(Supplied records begins)
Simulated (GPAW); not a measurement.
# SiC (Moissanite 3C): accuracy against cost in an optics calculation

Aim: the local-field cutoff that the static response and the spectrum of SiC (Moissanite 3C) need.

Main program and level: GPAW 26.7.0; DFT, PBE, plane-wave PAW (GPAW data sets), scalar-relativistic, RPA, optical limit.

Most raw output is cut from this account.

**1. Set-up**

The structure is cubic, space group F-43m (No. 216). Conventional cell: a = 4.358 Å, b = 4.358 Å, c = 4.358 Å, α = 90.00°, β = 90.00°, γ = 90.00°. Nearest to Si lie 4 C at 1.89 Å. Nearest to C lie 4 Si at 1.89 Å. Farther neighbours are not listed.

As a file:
(Supplied records ends)

## Requirement
From the records above, transcribe without alteration every line from the one with "# SiC (Moissanite" to the one with "The structure is", inclusive.

## Task output
# SiC (Moissanite 3C): accuracy against cost in an optics calculation

Aim: the local-field cutoff that the static response and the spectrum of SiC (Moissanite 3C) need.

Main program and level: GPAW 26.7.0; DFT, PBE, plane-wave PAW (GPAW data sets), scalar-relativistic, RPA, optical limit.

Most raw output is cut from this account.

**1. Set-up**

The structure is cubic, space group F-43m (No. 216). Conventional cell: a = 4.358 Å, b = 4.358 Å, c = 4.358 Å, α = 90.00°, β = 90.00°, γ = 90.00°. Nearest to Si lie 4 C at 1.89 Å. Nearest to C lie 4 Si at 1.89 Å. Farther neighbours are not listed.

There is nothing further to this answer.